- **Requirement**
Everything in the data below is to be reproduced without any deviation.

[Material shown — start]
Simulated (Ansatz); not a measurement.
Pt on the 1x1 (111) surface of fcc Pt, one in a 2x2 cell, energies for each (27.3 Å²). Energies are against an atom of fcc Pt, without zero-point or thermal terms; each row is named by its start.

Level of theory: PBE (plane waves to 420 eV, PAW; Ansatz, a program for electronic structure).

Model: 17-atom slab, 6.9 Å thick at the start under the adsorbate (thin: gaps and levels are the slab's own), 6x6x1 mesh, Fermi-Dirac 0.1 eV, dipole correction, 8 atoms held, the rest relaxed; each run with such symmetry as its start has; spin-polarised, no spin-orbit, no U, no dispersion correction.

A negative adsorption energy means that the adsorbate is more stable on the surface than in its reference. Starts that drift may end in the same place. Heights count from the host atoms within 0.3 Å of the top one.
[Material shown — finish]

- **Exercise answer**
Simulated (Ansatz); not a measurement.
Pt on the 1x1 (111) surface of fcc Pt, one in a 2x2 cell, energies for each (27.3 Å²). Energies are against an atom of fcc Pt, without zero-point or thermal terms; each row is named by its start.

Level of theory: PBE (plane waves to 420 eV, PAW; Ansatz, a program for electronic structure).

Model: 17-atom slab, 6.9 Å thick at the start under the adsorbate (thin: gaps and levels are the slab's own), 6x6x1 mesh, Fermi-Dirac 0.1 eV, dipole correction, 8 atoms held, the rest relaxed; each run with such symmetry as its start has; spin-polarised, no spin-orbit, no U, no dispersion correction.

A negative adsorption energy means that the adsorbate is more stable on the surface than in its reference. Starts that drift may end in the same place. Heights count from the host atoms within 0.3 Å of the top one.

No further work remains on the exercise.